■ Work order ■
What is needed is an exact copy of every entry.

■ Data shown ■
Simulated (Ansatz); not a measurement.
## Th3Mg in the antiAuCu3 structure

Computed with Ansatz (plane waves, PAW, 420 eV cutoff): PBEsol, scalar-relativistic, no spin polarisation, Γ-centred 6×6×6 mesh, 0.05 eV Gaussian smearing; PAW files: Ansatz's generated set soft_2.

■ Reply ■
Simulated (Ansatz); not a measurement.
## Th3Mg in the antiAuCu3 structure

Computed with Ansatz (plane waves, PAW, 420 eV cutoff): PBEsol, scalar-relativistic, no spin polarisation, Γ-centred 6×6×6 mesh, 0.05 eV Gaussian smearing; PAW files: Ansatz's generated set soft_2.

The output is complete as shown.